_Requirement_
Everything from the first line of the entries through the line containing "3 molecules with" is to be retyped exactly, and nothing beyond it.

** Opening Exercise data block **
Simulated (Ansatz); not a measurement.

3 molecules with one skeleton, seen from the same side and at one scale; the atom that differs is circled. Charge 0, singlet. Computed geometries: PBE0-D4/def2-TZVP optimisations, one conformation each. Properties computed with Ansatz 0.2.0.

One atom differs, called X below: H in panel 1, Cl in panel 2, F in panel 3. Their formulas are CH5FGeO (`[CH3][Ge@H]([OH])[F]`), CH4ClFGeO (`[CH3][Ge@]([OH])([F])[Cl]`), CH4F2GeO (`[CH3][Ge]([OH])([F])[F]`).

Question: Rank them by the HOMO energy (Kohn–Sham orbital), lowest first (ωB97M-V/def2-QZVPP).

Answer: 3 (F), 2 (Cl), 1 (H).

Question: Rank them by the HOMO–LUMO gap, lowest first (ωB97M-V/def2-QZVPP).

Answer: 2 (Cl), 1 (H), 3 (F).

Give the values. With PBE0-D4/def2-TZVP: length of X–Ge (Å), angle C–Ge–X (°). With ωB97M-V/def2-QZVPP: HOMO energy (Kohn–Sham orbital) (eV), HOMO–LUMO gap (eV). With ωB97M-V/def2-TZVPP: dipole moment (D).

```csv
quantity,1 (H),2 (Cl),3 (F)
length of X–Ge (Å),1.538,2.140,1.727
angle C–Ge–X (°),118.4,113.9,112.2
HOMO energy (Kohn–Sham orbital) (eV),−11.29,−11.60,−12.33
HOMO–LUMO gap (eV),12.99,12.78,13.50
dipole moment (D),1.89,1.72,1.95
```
** Closing Exercise data block **

_Worked solution_
Simulated (Ansatz); not a measurement.

3 molecules with one skeleton, seen from the same side and at one scale; the atom that differs is circled. Charge 0, singlet. Computed geometries: PBE0-D4/def2-TZVP optimisations, one conformation each. Properties computed with Ansatz 0.2.0.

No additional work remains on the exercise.